[GIVEN DATA]

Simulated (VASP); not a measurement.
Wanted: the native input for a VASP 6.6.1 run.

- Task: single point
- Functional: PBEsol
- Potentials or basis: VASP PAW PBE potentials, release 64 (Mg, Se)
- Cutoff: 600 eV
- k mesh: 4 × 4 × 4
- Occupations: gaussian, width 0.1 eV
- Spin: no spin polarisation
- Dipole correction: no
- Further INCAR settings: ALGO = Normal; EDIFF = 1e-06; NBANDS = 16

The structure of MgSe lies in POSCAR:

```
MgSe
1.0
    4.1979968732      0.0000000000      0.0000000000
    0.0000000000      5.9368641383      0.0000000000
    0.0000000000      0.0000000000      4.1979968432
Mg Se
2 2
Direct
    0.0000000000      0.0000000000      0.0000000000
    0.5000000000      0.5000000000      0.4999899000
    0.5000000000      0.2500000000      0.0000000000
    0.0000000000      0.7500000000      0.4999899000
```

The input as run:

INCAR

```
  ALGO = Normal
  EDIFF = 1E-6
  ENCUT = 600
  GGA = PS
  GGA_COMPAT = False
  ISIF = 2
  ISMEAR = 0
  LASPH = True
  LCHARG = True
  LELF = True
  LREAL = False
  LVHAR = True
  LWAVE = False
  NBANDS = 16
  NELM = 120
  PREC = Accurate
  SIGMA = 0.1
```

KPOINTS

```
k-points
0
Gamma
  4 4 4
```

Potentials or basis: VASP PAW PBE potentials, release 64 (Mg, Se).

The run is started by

[/GIVEN DATA]

● REQUIRED ACTION:
Please reproduce every record shown above, exactly as written.

● WRITTEN REPLY:
Simulated (VASP); not a measurement.
Wanted: the native input for a VASP 6.6.1 run.

- Task: single point
- Functional: PBEsol
- Potentials or basis: VASP PAW PBE potentials, release 64 (Mg, Se)
- Cutoff: 600 eV
- k mesh: 4 × 4 × 4
- Occupations: gaussian, width 0.1 eV
- Spin: no spin polarisation
- Dipole correction: no
- Further INCAR settings: ALGO = Normal; EDIFF = 1e-06; NBANDS = 16

The structure of MgSe lies in POSCAR:

```
MgSe
1.0
    4.1979968732      0.0000000000      0.0000000000
    0.0000000000      5.9368641383      0.0000000000
    0.0000000000      0.0000000000      4.1979968432
Mg Se
2 2
Direct
    0.0000000000      0.0000000000      0.0000000000
    0.5000000000      0.5000000000      0.4999899000
    0.5000000000      0.2500000000      0.0000000000
    0.0000000000      0.7500000000      0.4999899000
```

The input as run:

INCAR

```
  ALGO = Normal
  EDIFF = 1E-6
  ENCUT = 600
  GGA = PS
  GGA_COMPAT = False
  ISIF = 2
  ISMEAR = 0
  LASPH = True
  LCHARG = True
  LELF = True
  LREAL = False
  LVHAR = True
  LWAVE = False
  NBANDS = 16
  NELM = 120
  PREC = Accurate
  SIGMA = 0.1
```

KPOINTS

```
k-points
0
Gamma
  4 4 4
```

Potentials or basis: VASP PAW PBE potentials, release 64 (Mg, Se).

The run is started by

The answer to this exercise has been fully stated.